> [Listed entries]:
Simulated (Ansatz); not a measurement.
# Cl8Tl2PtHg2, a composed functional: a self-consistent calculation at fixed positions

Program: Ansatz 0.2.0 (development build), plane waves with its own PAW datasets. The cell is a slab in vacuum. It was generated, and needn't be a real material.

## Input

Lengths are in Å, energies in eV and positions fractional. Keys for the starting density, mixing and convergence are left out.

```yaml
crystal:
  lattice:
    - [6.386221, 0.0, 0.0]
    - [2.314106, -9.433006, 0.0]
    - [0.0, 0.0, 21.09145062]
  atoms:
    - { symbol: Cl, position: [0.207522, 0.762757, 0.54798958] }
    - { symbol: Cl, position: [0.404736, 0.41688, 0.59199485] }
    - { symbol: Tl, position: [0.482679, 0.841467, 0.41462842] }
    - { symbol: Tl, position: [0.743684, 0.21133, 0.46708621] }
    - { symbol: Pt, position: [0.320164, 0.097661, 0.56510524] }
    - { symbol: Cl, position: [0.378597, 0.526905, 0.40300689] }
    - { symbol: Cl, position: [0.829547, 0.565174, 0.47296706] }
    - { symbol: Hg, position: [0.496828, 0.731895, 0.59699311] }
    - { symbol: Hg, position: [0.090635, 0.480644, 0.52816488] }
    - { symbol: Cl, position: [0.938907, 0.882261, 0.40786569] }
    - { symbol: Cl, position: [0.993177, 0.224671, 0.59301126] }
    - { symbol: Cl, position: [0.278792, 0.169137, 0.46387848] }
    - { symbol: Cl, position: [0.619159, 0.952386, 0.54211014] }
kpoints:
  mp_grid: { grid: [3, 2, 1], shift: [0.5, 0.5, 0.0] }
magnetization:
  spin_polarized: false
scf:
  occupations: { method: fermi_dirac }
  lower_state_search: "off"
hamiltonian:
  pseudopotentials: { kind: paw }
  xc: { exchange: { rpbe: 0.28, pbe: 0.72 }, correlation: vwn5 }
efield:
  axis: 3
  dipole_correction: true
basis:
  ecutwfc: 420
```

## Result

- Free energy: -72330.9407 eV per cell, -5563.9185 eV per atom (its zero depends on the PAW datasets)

> [Action item]:
Give again, word for word, the lines of the listing, starting at its first line and ending with the line containing "# Cl8Tl2PtHg2, a".

> [Exercise result]:
Simulated (Ansatz); not a measurement.
# Cl8Tl2PtHg2, a composed functional: a self-consistent calculation at fixed positions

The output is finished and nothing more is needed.